### Brief
The listing has to be given again in full and exactly.

### Data extracts
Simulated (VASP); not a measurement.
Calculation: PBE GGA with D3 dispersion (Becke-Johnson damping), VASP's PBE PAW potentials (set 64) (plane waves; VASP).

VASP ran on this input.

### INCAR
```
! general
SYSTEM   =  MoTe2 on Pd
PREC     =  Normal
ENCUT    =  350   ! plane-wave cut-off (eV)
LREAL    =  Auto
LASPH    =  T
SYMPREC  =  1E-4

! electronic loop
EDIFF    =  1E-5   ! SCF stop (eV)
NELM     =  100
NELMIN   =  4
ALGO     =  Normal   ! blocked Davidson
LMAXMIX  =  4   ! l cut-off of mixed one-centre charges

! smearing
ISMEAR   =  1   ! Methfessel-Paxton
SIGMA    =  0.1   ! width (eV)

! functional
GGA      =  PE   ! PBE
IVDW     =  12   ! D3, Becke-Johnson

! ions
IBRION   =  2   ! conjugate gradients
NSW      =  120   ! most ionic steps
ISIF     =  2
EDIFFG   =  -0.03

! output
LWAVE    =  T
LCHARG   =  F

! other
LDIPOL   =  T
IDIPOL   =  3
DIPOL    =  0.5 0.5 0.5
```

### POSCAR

### Worked solution
Simulated (VASP); not a measurement.
Calculation: PBE GGA with D3 dispersion (Becke-Johnson damping), VASP's PBE PAW potentials (set 64) (plane waves; VASP).

VASP ran on this input.

### INCAR
```
! general
SYSTEM   =  MoTe2 on Pd
PREC     =  Normal
ENCUT    =  350   ! plane-wave cut-off (eV)
LREAL    =  Auto
LASPH    =  T
SYMPREC  =  1E-4

! electronic loop
EDIFF    =  1E-5   ! SCF stop (eV)
NELM     =  100
NELMIN   =  4
ALGO     =  Normal   ! blocked Davidson
LMAXMIX  =  4   ! l cut-off of mixed one-centre charges

! smearing
ISMEAR   =  1   ! Methfessel-Paxton
SIGMA    =  0.1   ! width (eV)

! functional
GGA      =  PE   ! PBE
IVDW     =  12   ! D3, Becke-Johnson

! ions
IBRION   =  2   ! conjugate gradients
NSW      =  120   ! most ionic steps
ISIF     =  2
EDIFFG   =  -0.03

! output
LWAVE    =  T
LCHARG   =  F

! other
LDIPOL   =  T
IDIPOL   =  3
DIPOL    =  0.5 0.5 0.5
```

### POSCAR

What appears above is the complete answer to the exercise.